◆ ACTIVITY
Print all records exactly, leaving nothing out.

══════════

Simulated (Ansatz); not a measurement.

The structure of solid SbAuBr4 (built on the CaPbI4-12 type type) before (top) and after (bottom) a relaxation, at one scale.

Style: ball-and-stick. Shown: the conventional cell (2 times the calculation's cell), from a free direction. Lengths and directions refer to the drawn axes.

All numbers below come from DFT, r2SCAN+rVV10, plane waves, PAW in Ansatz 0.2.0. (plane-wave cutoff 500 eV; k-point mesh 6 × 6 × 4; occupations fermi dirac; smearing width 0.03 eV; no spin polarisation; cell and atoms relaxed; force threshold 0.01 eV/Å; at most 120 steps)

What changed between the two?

══════════

◆ TASK ANSWER
Simulated (Ansatz); not a measurement.

The structure of solid SbAuBr4 (built on the CaPbI4-12 type type) before (top) and after (bottom) a relaxation, at one scale.

Style: ball-and-stick. Shown: the conventional cell (2 times the calculation's cell), from a free direction. Lengths and directions refer to the drawn axes.

All numbers below come from DFT, r2SCAN+rVV10, plane waves, PAW in Ansatz 0.2.0. (plane-wave cutoff 500 eV; k-point mesh 6 × 6 × 4; occupations fermi dirac; smearing width 0.03 eV; no spin polarisation; cell and atoms relaxed; force threshold 0.01 eV/Å; at most 120 steps)

What changed between the two?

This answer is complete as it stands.